__Requirement__
Only those lines running from the start of the listing below through the line that holds "The cell moved" are to be written out, exactly and in full.

+--
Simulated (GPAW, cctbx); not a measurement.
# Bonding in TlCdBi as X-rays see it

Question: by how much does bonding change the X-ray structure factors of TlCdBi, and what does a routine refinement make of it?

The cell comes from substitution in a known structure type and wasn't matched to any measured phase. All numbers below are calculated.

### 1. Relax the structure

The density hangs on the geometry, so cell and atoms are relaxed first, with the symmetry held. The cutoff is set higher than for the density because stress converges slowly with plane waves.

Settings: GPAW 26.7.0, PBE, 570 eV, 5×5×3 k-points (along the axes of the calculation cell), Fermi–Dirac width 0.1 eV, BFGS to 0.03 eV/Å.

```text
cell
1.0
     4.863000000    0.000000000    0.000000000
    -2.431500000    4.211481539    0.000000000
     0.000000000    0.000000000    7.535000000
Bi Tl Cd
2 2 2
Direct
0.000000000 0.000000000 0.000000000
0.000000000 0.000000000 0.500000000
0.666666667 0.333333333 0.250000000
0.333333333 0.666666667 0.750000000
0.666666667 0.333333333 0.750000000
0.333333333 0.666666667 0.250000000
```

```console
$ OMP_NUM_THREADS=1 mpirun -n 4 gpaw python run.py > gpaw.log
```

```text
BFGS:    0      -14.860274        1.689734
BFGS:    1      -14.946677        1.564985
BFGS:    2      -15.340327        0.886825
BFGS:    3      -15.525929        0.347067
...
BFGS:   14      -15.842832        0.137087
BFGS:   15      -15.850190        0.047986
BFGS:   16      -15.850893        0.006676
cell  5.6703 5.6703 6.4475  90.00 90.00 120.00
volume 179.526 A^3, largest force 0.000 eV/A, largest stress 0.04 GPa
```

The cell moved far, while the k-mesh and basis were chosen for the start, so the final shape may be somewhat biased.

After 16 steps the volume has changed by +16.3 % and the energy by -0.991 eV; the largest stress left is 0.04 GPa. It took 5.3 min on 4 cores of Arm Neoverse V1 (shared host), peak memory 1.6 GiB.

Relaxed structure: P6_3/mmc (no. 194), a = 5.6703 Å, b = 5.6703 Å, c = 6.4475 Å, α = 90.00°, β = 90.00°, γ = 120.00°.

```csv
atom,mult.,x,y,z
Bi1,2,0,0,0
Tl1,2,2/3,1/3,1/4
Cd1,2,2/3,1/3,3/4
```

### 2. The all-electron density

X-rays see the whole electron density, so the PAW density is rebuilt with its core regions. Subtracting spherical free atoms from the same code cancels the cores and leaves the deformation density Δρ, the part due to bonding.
+--

__Task solution__
Simulated (GPAW, cctbx); not a measurement.
# Bonding in TlCdBi as X-rays see it

Question: by how much does bonding change the X-ray structure factors of TlCdBi, and what does a routine refinement make of it?

The cell comes from substitution in a known structure type and wasn't matched to any measured phase. All numbers below are calculated.

### 1. Relax the structure

The density hangs on the geometry, so cell and atoms are relaxed first, with the symmetry held. The cutoff is set higher than for the density because stress converges slowly with plane waves.

Settings: GPAW 26.7.0, PBE, 570 eV, 5×5×3 k-points (along the axes of the calculation cell), Fermi–Dirac width 0.1 eV, BFGS to 0.03 eV/Å.

```text
cell
1.0
     4.863000000    0.000000000    0.000000000
    -2.431500000    4.211481539    0.000000000
     0.000000000    0.000000000    7.535000000
Bi Tl Cd
2 2 2
Direct
0.000000000 0.000000000 0.000000000
0.000000000 0.000000000 0.500000000
0.666666667 0.333333333 0.250000000
0.333333333 0.666666667 0.750000000
0.666666667 0.333333333 0.750000000
0.333333333 0.666666667 0.250000000
```

```console
$ OMP_NUM_THREADS=1 mpirun -n 4 gpaw python run.py > gpaw.log
```

```text
BFGS:    0      -14.860274        1.689734
BFGS:    1      -14.946677        1.564985
BFGS:    2      -15.340327        0.886825
BFGS:    3      -15.525929        0.347067
...
BFGS:   14      -15.842832        0.137087
BFGS:   15      -15.850190        0.047986
BFGS:   16      -15.850893        0.006676
cell  5.6703 5.6703 6.4475  90.00 90.00 120.00
volume 179.526 A^3, largest force 0.000 eV/A, largest stress 0.04 GPa
```

The cell moved far, while the k-mesh and basis were chosen for the start, so the final shape may be somewhat biased.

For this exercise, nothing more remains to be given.